================
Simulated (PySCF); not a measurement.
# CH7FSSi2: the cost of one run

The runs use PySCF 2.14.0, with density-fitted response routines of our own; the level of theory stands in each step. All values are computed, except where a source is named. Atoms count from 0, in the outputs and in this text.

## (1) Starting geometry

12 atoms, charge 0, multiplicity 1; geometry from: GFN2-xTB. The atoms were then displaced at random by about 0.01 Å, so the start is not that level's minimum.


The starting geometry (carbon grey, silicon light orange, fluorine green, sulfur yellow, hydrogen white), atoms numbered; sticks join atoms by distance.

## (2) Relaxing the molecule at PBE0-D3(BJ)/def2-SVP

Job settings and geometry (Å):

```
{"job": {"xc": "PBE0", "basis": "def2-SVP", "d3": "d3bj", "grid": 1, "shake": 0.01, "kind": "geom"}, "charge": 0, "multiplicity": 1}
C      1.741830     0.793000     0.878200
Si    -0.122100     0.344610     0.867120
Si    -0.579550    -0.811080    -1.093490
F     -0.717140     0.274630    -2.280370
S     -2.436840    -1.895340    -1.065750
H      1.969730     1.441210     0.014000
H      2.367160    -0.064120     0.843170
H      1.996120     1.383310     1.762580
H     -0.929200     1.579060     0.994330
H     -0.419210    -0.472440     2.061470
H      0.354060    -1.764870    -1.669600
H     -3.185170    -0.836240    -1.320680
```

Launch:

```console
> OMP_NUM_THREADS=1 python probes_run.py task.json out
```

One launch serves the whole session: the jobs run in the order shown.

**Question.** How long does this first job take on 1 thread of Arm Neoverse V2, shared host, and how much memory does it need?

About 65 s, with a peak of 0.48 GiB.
================

Task item: The reply should consist solely of the lines above from the one that has "Job settings and" through the one that has "does it need?", reproduced exactly.

Task output:
Job settings and geometry (Å):

```
{"job": {"xc": "PBE0", "basis": "def2-SVP", "d3": "d3bj", "grid": 1, "shake": 0.01, "kind": "geom"}, "charge": 0, "multiplicity": 1}
C      1.741830     0.793000     0.878200
Si    -0.122100     0.344610     0.867120
Si    -0.579550    -0.811080    -1.093490
F     -0.717140     0.274630    -2.280370
S     -2.436840    -1.895340    -1.065750
H      1.969730     1.441210     0.014000
H      2.367160    -0.064120     0.843170
H      1.996120     1.383310     1.762580
H     -0.929200     1.579060     0.994330
H     -0.419210    -0.472440     2.061470
H      0.354060    -1.764870    -1.669600
H     -3.185170    -0.836240    -1.320680
```

Launch:

```console
> OMP_NUM_THREADS=1 python probes_run.py task.json out
```

One launch serves the whole session: the jobs run in the order shown.

**Question.** How long does this first job take on 1 thread of Arm Neoverse V2, shared host, and how much memory does it need?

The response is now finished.